ASSIGNMENT
Set down exactly, from the records below, the line with "## Several settings" through the line with "Base method: PBE, SSSP", and nothing else.

DATA EXTRACTS: Begin

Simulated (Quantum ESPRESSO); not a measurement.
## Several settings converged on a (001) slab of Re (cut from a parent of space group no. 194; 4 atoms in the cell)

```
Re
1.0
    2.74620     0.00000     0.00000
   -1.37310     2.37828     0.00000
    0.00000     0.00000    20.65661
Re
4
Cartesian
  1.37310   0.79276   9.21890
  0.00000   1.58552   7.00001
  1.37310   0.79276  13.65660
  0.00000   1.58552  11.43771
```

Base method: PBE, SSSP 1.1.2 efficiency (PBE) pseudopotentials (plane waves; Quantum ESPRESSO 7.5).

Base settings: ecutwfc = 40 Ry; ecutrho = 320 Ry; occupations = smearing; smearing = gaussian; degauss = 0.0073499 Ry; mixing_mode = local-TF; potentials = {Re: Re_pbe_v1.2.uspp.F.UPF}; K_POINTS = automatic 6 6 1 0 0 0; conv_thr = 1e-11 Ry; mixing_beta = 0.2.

DATA EXTRACTS: End

EXERCISE OUTPUT
## Several settings converged on a (001) slab of Re (cut from a parent of space group no. 194; 4 atoms in the cell)

```
Re
1.0
    2.74620     0.00000     0.00000
   -1.37310     2.37828     0.00000
    0.00000     0.00000    20.65661
Re
4
Cartesian
  1.37310   0.79276   9.21890
  0.00000   1.58552   7.00001
  1.37310   0.79276  13.65660
  0.00000   1.58552  11.43771
```

Base method: PBE, SSSP 1.1.2 efficiency (PBE) pseudopotentials (plane waves; Quantum ESPRESSO 7.5).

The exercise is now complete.